__Brief__: Could you restate word for word every line of the records below, from the first one to the one holding "## Step 3: Single point, field 0"?

__Data extract__:
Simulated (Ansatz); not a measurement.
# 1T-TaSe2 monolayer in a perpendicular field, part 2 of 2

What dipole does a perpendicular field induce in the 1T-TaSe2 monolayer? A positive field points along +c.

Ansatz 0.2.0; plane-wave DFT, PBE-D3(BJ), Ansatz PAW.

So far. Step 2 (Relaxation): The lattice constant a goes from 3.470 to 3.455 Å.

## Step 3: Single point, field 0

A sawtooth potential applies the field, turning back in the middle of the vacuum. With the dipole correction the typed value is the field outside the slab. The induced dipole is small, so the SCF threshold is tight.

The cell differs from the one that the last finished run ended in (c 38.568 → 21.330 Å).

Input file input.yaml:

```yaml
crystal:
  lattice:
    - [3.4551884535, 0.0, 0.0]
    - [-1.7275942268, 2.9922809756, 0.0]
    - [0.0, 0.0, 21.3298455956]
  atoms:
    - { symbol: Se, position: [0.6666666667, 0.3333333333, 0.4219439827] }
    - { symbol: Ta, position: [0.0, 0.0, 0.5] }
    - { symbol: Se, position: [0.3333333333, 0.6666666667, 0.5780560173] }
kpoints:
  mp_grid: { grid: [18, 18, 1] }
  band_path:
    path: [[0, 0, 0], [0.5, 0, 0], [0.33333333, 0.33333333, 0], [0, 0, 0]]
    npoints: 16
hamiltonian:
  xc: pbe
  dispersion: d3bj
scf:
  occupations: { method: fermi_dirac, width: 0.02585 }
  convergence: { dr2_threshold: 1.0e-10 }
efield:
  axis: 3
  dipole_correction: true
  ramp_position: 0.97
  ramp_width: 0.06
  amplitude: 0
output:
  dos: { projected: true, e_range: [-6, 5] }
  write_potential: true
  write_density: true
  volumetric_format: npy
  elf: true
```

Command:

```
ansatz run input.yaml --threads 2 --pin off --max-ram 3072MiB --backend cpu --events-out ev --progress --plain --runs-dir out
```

__Answer box__:
Simulated (Ansatz); not a measurement.
# 1T-TaSe2 monolayer in a perpendicular field, part 2 of 2

What dipole does a perpendicular field induce in the 1T-TaSe2 monolayer? A positive field points along +c.

Ansatz 0.2.0; plane-wave DFT, PBE-D3(BJ), Ansatz PAW.

So far. Step 2 (Relaxation): The lattice constant a goes from 3.470 to 3.455 Å.

## Step 3: Single point, field 0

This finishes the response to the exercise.